[EXCERPTED DATA]
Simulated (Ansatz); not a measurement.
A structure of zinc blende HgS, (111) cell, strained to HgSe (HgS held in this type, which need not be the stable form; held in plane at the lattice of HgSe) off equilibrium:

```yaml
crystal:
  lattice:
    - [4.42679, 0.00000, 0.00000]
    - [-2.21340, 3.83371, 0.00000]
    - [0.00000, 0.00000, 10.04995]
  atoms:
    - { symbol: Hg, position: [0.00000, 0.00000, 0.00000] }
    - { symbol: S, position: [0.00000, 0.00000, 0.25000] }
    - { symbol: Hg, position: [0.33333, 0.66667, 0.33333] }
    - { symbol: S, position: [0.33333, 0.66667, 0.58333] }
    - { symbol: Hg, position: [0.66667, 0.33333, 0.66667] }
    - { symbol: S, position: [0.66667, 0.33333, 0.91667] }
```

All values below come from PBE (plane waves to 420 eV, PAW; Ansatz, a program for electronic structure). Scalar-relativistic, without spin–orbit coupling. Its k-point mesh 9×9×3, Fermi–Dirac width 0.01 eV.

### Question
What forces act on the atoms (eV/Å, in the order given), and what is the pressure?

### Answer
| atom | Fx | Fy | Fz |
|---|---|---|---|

[WORK INSTRUCTION] Print each record again. Nothing may be left out.

[RESPONSE AREA]
Simulated (Ansatz); not a measurement.
A structure of zinc blende HgS, (111) cell, strained to HgSe (HgS held in this type, which need not be the stable form; held in plane at the lattice of HgSe) off equilibrium:

```yaml
crystal:
  lattice:
    - [4.42679, 0.00000, 0.00000]
    - [-2.21340, 3.83371, 0.00000]
    - [0.00000, 0.00000, 10.04995]
  atoms:
    - { symbol: Hg, position: [0.00000, 0.00000, 0.00000] }
    - { symbol: S, position: [0.00000, 0.00000, 0.25000] }
    - { symbol: Hg, position: [0.33333, 0.66667, 0.33333] }
    - { symbol: S, position: [0.33333, 0.66667, 0.58333] }
    - { symbol: Hg, position: [0.66667, 0.33333, 0.66667] }
    - { symbol: S, position: [0.66667, 0.33333, 0.91667] }
```

All values below come from PBE (plane waves to 420 eV, PAW; Ansatz, a program for electronic structure). Scalar-relativistic, without spin–orbit coupling. Its k-point mesh 9×9×3, Fermi–Dirac width 0.01 eV.

### Question
What forces act on the atoms (eV/Å, in the order given), and what is the pressure?

### Answer
| atom | Fx | Fy | Fz |
|---|---|---|---|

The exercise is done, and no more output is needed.